BEGIN

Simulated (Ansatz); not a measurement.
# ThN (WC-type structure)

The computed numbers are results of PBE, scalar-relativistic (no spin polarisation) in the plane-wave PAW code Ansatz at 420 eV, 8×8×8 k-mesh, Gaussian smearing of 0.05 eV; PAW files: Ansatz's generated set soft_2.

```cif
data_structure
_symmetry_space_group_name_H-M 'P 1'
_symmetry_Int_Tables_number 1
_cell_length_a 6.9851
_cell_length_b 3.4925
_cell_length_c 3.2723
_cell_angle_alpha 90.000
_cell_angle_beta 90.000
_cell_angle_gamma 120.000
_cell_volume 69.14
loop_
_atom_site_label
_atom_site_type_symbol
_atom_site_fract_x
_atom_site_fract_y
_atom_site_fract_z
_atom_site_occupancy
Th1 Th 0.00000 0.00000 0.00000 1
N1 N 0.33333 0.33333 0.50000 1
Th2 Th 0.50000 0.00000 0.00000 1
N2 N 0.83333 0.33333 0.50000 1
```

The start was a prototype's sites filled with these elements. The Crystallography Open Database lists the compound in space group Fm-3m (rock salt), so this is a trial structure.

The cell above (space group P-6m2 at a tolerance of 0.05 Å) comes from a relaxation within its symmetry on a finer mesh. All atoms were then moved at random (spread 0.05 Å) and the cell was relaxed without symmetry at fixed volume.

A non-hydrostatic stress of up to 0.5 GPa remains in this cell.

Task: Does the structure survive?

END

** Required action **
Every entry is to be restated word for word.

** Solution **
Simulated (Ansatz); not a measurement.
# ThN (WC-type structure)

The computed numbers are results of PBE, scalar-relativistic (no spin polarisation) in the plane-wave PAW code Ansatz at 420 eV, 8×8×8 k-mesh, Gaussian smearing of 0.05 eV; PAW files: Ansatz's generated set soft_2.

```cif
data_structure
_symmetry_space_group_name_H-M 'P 1'
_symmetry_Int_Tables_number 1
_cell_length_a 6.9851
_cell_length_b 3.4925
_cell_length_c 3.2723
_cell_angle_alpha 90.000
_cell_angle_beta 90.000
_cell_angle_gamma 120.000
_cell_volume 69.14
loop_
_atom_site_label
_atom_site_type_symbol
_atom_site_fract_x
_atom_site_fract_y
_atom_site_fract_z
_atom_site_occupancy
Th1 Th 0.00000 0.00000 0.00000 1
N1 N 0.33333 0.33333 0.50000 1
Th2 Th 0.50000 0.00000 0.00000 1
N2 N 0.83333 0.33333 0.50000 1
```

The start was a prototype's sites filled with these elements. The Crystallography Open Database lists the compound in space group Fm-3m (rock salt), so this is a trial structure.

The cell above (space group P-6m2 at a tolerance of 0.05 Å) comes from a relaxation within its symmetry on a finer mesh. All atoms were then moved at random (spread 0.05 Å) and the cell was relaxed without symmetry at fixed volume.

A non-hydrostatic stress of up to 0.5 GPa remains in this cell.

Task: Does the structure survive?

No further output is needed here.